● **BRIEF**
Your task is to repeat the data exactly, every line of it.

● **DATA TO EXAMINE**
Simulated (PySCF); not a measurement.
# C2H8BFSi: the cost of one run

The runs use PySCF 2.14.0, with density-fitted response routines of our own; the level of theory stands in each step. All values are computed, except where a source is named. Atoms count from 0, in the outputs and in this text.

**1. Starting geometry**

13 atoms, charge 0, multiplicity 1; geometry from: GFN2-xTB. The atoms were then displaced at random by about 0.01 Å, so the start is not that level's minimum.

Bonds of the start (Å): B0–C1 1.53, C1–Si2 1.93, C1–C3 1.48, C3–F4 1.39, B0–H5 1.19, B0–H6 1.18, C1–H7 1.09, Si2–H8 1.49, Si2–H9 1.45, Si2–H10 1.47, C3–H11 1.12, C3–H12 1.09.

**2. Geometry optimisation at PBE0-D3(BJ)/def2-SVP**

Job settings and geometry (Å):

● **WRITTEN RESPONSE**
Simulated (PySCF); not a measurement.
# C2H8BFSi: the cost of one run

The runs use PySCF 2.14.0, with density-fitted response routines of our own; the level of theory stands in each step. All values are computed, except where a source is named. Atoms count from 0, in the outputs and in this text.

**1. Starting geometry**

13 atoms, charge 0, multiplicity 1; geometry from: GFN2-xTB. The atoms were then displaced at random by about 0.01 Å, so the start is not that level's minimum.

Bonds of the start (Å): B0–C1 1.53, C1–Si2 1.93, C1–C3 1.48, C3–F4 1.39, B0–H5 1.19, B0–H6 1.18, C1–H7 1.09, Si2–H8 1.49, Si2–H9 1.45, Si2–H10 1.47, C3–H11 1.12, C3–H12 1.09.

**2. Geometry optimisation at PBE0-D3(BJ)/def2-SVP**

Job settings and geometry (Å):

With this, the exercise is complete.